### Entries shown
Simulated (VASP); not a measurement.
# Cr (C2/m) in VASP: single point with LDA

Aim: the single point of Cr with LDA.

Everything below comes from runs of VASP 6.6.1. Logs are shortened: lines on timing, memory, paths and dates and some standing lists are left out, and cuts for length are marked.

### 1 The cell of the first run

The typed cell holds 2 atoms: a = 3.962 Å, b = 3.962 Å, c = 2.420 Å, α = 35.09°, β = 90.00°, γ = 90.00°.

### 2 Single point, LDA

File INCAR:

### Required action
Transcribe every record. Match each line exactly.

### Reply
Simulated (VASP); not a measurement.
# Cr (C2/m) in VASP: single point with LDA

Aim: the single point of Cr with LDA.

Everything below comes from runs of VASP 6.6.1. Logs are shortened: lines on timing, memory, paths and dates and some standing lists are left out, and cuts for length are marked.

### 1 The cell of the first run

The typed cell holds 2 atoms: a = 3.962 Å, b = 3.962 Å, c = 2.420 Å, α = 35.09°, β = 90.00°, γ = 90.00°.

### 2 Single point, LDA

File INCAR:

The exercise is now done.